==== Recorded information ====
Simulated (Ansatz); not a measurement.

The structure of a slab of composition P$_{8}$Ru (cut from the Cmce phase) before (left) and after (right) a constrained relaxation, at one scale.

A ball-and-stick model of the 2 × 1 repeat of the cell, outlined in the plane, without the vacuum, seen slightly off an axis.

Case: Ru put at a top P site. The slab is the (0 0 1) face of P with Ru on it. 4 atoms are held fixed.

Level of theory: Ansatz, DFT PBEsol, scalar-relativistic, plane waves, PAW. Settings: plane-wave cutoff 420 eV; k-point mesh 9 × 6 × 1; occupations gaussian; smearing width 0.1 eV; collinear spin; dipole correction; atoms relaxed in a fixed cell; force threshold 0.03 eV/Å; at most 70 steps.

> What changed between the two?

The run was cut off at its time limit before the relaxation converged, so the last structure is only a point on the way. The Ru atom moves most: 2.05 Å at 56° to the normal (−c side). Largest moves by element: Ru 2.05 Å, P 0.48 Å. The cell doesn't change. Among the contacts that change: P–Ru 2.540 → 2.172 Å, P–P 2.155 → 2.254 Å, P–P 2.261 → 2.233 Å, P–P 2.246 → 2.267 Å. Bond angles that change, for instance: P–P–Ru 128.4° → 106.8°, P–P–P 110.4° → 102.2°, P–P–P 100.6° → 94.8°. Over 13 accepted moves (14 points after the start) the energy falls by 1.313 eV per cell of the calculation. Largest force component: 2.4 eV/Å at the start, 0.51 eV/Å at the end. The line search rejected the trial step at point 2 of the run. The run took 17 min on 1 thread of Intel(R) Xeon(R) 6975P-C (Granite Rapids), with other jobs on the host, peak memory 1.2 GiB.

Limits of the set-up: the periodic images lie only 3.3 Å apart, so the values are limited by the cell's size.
====

◆ Requirement
Everything from the first line of the records above through the line containing "Case: Ru put" should be restated word for word; leave out all other lines.

◆ Worked solution
Simulated (Ansatz); not a measurement.

The structure of a slab of composition P$_{8}$Ru (cut from the Cmce phase) before (left) and after (right) a constrained relaxation, at one scale.

A ball-and-stick model of the 2 × 1 repeat of the cell, outlined in the plane, without the vacuum, seen slightly off an axis.

Case: Ru put at a top P site. The slab is the (0 0 1) face of P with Ru on it. 4 atoms are held fixed.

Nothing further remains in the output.